## [Work request]
Every line below should be repeated exactly.

•••••

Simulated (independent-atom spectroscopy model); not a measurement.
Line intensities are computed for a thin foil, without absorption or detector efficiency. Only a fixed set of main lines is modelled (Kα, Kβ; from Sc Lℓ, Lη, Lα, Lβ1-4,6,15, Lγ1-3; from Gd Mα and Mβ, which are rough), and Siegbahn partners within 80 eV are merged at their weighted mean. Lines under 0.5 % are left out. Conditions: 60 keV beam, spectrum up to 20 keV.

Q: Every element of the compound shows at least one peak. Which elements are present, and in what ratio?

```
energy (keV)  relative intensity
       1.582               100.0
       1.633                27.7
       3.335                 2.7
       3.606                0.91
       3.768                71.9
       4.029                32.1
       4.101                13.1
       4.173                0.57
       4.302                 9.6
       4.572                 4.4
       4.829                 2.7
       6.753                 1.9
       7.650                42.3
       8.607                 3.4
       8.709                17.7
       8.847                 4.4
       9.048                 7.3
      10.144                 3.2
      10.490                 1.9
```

•••••

## [Exercise result]
Simulated (independent-atom spectroscopy model); not a measurement.
Line intensities are computed for a thin foil, without absorption or detector efficiency. Only a fixed set of main lines is modelled (Kα, Kβ; from Sc Lℓ, Lη, Lα, Lβ1-4,6,15, Lγ1-3; from Gd Mα and Mβ, which are rough), and Siegbahn partners within 80 eV are merged at their weighted mean. Lines under 0.5 % are left out. Conditions: 60 keV beam, spectrum up to 20 keV.

Q: Every element of the compound shows at least one peak. Which elements are present, and in what ratio?

```
energy (keV)  relative intensity
       1.582               100.0
       1.633                27.7
       3.335                 2.7
       3.606                0.91
       3.768                71.9
       4.029                32.1
       4.101                13.1
       4.173                0.57
       4.302                 9.6
       4.572                 4.4
       4.829                 2.7
       6.753                 1.9
       7.650                42.3
       8.607                 3.4
       8.709                17.7
       8.847                 4.4
       9.048                 7.3
      10.144                 3.2
      10.490                 1.9
```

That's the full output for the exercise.